EXERCISE:
Nothing may be dropped. Retype the whole listing exactly.

******
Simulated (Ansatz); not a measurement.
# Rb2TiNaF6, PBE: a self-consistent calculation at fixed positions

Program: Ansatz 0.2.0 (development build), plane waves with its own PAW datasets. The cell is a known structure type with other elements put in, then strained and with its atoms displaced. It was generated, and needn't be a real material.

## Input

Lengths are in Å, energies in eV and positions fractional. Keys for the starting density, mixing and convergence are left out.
******

WRITTEN ANSWER:
Simulated (Ansatz); not a measurement.
# Rb2TiNaF6, PBE: a self-consistent calculation at fixed positions

Program: Ansatz 0.2.0 (development build), plane waves with its own PAW datasets. The cell is a known structure type with other elements put in, then strained and with its atoms displaced. It was generated, and needn't be a real material.

## Input

Lengths are in Å, energies in eV and positions fractional. Keys for the starting density, mixing and convergence are left out.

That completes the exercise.